* [Required action] Transcribe the records word for word, beginning with the first line and ending with the line that contains "Answer: 0.041 eV/Å."; include nothing else.

- - - -

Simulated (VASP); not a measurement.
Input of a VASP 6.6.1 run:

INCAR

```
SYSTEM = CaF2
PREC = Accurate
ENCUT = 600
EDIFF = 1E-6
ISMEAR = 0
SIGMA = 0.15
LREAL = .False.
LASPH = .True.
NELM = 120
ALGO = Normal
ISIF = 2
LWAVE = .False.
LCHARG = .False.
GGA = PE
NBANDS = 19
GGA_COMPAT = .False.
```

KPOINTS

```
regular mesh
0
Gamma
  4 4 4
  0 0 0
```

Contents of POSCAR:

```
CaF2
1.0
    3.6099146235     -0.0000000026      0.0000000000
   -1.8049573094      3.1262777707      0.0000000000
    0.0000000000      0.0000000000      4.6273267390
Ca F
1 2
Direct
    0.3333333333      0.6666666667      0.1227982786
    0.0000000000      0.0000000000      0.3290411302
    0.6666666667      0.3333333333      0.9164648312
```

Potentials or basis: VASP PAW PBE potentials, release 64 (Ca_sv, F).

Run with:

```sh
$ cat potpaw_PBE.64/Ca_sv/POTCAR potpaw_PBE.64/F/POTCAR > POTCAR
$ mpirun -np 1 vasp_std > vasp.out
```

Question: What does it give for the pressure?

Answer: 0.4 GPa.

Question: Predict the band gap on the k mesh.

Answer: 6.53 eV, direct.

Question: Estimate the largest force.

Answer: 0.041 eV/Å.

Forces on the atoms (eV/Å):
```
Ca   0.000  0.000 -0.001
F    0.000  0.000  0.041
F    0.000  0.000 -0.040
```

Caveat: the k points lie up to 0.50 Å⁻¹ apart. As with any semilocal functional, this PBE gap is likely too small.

- - - -

* [Your solution]
Simulated (VASP); not a measurement.
Input of a VASP 6.6.1 run:

INCAR

```
SYSTEM = CaF2
PREC = Accurate
ENCUT = 600
EDIFF = 1E-6
ISMEAR = 0
SIGMA = 0.15
LREAL = .False.
LASPH = .True.
NELM = 120
ALGO = Normal
ISIF = 2
LWAVE = .False.
LCHARG = .False.
GGA = PE
NBANDS = 19
GGA_COMPAT = .False.
```

KPOINTS

```
regular mesh
0
Gamma
  4 4 4
  0 0 0
```

Contents of POSCAR:

```
CaF2
1.0
    3.6099146235     -0.0000000026      0.0000000000
   -1.8049573094      3.1262777707      0.0000000000
    0.0000000000      0.0000000000      4.6273267390
Ca F
1 2
Direct
    0.3333333333      0.6666666667      0.1227982786
    0.0000000000      0.0000000000      0.3290411302
    0.6666666667      0.3333333333      0.9164648312
```

Potentials or basis: VASP PAW PBE potentials, release 64 (Ca_sv, F).

Run with:

```sh
$ cat potpaw_PBE.64/Ca_sv/POTCAR potpaw_PBE.64/F/POTCAR > POTCAR
$ mpirun -np 1 vasp_std > vasp.out
```

Question: What does it give for the pressure?

Answer: 0.4 GPa.

Question: Predict the band gap on the k mesh.

Answer: 6.53 eV, direct.

Question: Estimate the largest force.

Answer: 0.041 eV/Å.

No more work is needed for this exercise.